Recorded data =
• • • • • • •
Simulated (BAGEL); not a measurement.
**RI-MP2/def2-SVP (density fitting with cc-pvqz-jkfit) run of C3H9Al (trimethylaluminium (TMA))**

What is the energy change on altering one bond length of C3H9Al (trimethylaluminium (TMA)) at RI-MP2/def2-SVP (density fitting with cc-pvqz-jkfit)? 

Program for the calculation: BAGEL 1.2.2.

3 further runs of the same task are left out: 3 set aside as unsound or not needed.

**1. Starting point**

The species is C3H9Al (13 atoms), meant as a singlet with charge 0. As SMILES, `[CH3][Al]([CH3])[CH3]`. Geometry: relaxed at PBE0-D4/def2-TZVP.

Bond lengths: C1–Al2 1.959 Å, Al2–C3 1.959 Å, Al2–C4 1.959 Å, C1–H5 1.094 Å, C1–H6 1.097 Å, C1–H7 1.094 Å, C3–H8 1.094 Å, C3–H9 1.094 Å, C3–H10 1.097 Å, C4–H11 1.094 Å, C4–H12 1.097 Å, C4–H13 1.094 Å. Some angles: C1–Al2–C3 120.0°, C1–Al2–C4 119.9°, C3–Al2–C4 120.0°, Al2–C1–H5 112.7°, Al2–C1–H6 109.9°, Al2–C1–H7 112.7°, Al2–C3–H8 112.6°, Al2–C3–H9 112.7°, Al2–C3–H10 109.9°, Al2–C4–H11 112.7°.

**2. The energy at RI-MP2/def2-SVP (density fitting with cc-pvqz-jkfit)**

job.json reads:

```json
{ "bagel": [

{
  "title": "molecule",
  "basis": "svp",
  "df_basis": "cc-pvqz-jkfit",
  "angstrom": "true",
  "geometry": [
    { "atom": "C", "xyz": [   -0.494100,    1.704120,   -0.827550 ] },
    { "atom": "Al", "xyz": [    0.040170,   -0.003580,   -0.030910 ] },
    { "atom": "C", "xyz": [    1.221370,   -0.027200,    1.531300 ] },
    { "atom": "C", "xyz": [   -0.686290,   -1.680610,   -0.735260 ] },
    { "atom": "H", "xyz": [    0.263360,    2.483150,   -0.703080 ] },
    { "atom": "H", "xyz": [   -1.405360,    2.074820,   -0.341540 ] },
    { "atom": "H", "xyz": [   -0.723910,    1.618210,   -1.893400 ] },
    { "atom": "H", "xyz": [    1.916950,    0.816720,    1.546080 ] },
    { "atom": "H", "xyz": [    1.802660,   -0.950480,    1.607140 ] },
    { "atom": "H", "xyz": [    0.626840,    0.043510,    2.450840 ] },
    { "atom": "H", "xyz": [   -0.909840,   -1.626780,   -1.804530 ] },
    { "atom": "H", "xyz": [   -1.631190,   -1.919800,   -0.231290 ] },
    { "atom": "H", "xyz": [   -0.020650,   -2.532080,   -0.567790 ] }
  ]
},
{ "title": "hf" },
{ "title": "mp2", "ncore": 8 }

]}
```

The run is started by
• • • • • • •

Work order =
All that should be written out is the stretch of lines above between the one holding "C3H9Al (trimethylaluminium (TMA))**" and the one holding "Bond lengths: C1–Al2", inclusive, exactly as given.

Expected answer =
**RI-MP2/def2-SVP (density fitting with cc-pvqz-jkfit) run of C3H9Al (trimethylaluminium (TMA))**

What is the energy change on altering one bond length of C3H9Al (trimethylaluminium (TMA)) at RI-MP2/def2-SVP (density fitting with cc-pvqz-jkfit)? 

Program for the calculation: BAGEL 1.2.2.

3 further runs of the same task are left out: 3 set aside as unsound or not needed.

**1. Starting point**

The species is C3H9Al (13 atoms), meant as a singlet with charge 0. As SMILES, `[CH3][Al]([CH3])[CH3]`. Geometry: relaxed at PBE0-D4/def2-TZVP.

Bond lengths: C1–Al2 1.959 Å, Al2–C3 1.959 Å, Al2–C4 1.959 Å, C1–H5 1.094 Å, C1–H6 1.097 Å, C1–H7 1.094 Å, C3–H8 1.094 Å, C3–H9 1.094 Å, C3–H10 1.097 Å, C4–H11 1.094 Å, C4–H12 1.097 Å, C4–H13 1.094 Å. Some angles: C1–Al2–C3 120.0°, C1–Al2–C4 119.9°, C3–Al2–C4 120.0°, Al2–C1–H5 112.7°, Al2–C1–H6 109.9°, Al2–C1–H7 112.7°, Al2–C3–H8 112.6°, Al2–C3–H9 112.7°, Al2–C3–H10 109.9°, Al2–C4–H11 112.7°.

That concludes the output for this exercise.